* Provided data *
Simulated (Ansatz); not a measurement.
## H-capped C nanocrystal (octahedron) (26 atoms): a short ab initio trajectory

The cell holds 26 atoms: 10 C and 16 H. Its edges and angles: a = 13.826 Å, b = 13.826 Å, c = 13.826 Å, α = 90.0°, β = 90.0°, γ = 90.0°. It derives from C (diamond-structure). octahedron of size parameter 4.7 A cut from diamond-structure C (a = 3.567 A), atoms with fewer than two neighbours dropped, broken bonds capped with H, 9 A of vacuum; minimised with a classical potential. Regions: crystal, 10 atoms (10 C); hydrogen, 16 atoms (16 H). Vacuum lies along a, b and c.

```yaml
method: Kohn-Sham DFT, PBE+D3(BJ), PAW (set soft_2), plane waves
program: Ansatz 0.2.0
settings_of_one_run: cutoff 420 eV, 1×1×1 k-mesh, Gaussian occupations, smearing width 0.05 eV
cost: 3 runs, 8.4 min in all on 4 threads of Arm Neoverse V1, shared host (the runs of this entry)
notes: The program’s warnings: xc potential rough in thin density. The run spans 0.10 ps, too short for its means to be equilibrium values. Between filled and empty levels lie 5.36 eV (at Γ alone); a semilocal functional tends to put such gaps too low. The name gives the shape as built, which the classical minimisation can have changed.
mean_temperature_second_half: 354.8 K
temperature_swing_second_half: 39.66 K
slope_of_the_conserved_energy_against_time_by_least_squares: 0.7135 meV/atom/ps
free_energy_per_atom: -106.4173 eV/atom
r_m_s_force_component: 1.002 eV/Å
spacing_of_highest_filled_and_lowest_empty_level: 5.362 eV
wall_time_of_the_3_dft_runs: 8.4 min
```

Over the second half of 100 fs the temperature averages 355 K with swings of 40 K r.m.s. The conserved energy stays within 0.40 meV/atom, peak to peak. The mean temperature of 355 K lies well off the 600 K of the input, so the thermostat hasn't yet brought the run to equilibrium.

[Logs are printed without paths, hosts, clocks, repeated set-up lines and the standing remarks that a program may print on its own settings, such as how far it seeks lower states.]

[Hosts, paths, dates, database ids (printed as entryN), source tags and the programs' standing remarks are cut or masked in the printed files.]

* Work instruction *
Which lines run from the first of the listing to the line containing "[Logs are printed"? Reproduce those exactly, both ends included.

* Solution *
Simulated (Ansatz); not a measurement.
## H-capped C nanocrystal (octahedron) (26 atoms): a short ab initio trajectory

The cell holds 26 atoms: 10 C and 16 H. Its edges and angles: a = 13.826 Å, b = 13.826 Å, c = 13.826 Å, α = 90.0°, β = 90.0°, γ = 90.0°. It derives from C (diamond-structure). octahedron of size parameter 4.7 A cut from diamond-structure C (a = 3.567 A), atoms with fewer than two neighbours dropped, broken bonds capped with H, 9 A of vacuum; minimised with a classical potential. Regions: crystal, 10 atoms (10 C); hydrogen, 16 atoms (16 H). Vacuum lies along a, b and c.

```yaml
method: Kohn-Sham DFT, PBE+D3(BJ), PAW (set soft_2), plane waves
program: Ansatz 0.2.0
settings_of_one_run: cutoff 420 eV, 1×1×1 k-mesh, Gaussian occupations, smearing width 0.05 eV
cost: 3 runs, 8.4 min in all on 4 threads of Arm Neoverse V1, shared host (the runs of this entry)
notes: The program’s warnings: xc potential rough in thin density. The run spans 0.10 ps, too short for its means to be equilibrium values. Between filled and empty levels lie 5.36 eV (at Γ alone); a semilocal functional tends to put such gaps too low. The name gives the shape as built, which the classical minimisation can have changed.
mean_temperature_second_half: 354.8 K
temperature_swing_second_half: 39.66 K
slope_of_the_conserved_energy_against_time_by_least_squares: 0.7135 meV/atom/ps
free_energy_per_atom: -106.4173 eV/atom
r_m_s_force_component: 1.002 eV/Å
spacing_of_highest_filled_and_lowest_empty_level: 5.362 eV
wall_time_of_the_3_dft_runs: 8.4 min
```

Over the second half of 100 fs the temperature averages 355 K with swings of 40 K r.m.s. The conserved energy stays within 0.40 meV/atom, peak to peak. The mean temperature of 355 K lies well off the 600 K of the input, so the thermostat hasn't yet brought the run to equilibrium.

[Logs are printed without paths, hosts, clocks, repeated set-up lines and the standing remarks that a program may print on its own settings, such as how far it seeks lower states.]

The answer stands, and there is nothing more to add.